Data extracts section start

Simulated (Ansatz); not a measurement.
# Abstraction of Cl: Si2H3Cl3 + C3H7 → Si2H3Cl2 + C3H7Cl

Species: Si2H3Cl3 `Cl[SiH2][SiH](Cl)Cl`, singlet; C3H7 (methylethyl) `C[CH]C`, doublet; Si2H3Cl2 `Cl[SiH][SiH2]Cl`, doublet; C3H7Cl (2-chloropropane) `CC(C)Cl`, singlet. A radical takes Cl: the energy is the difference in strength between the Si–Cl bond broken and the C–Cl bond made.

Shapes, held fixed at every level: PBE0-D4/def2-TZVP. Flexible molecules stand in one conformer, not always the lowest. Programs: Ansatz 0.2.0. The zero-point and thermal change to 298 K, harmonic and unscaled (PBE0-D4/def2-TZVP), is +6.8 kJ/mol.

Data extracts section end

- **Work item**
Repeat verbatim the opening run of entries, ending with the line that contains "# Abstraction of".

- **Expected answer**
Simulated (Ansatz); not a measurement.
# Abstraction of Cl: Si2H3Cl3 + C3H7 → Si2H3Cl2 + C3H7Cl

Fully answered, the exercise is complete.